### WORK ITEM
Lines from the start of the data through the line containing "sample of isomers**" must be given again exactly. Leave the others out.

### EXCERPTED RECORDS
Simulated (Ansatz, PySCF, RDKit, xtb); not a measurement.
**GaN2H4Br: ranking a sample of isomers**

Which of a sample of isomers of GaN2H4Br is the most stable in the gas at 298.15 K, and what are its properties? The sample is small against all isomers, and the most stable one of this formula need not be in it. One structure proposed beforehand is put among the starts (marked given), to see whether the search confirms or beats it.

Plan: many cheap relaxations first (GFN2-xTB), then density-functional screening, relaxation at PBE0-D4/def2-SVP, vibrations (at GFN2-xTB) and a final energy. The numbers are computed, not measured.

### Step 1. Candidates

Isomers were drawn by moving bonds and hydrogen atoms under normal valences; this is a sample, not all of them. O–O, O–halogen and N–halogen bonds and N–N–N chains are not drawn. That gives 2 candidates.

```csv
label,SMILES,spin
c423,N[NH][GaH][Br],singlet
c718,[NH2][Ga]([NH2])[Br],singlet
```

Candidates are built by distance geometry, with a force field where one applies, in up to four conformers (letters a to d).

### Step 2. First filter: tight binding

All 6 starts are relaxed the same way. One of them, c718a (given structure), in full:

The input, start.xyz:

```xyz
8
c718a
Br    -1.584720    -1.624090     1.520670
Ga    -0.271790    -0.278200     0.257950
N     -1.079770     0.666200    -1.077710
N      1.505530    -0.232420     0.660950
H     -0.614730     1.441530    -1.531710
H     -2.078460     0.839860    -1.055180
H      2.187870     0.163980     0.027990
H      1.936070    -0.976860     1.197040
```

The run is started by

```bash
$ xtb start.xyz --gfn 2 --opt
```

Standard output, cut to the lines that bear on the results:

### TASK ANSWER
Simulated (Ansatz, PySCF, RDKit, xtb); not a measurement.
**GaN2H4Br: ranking a sample of isomers**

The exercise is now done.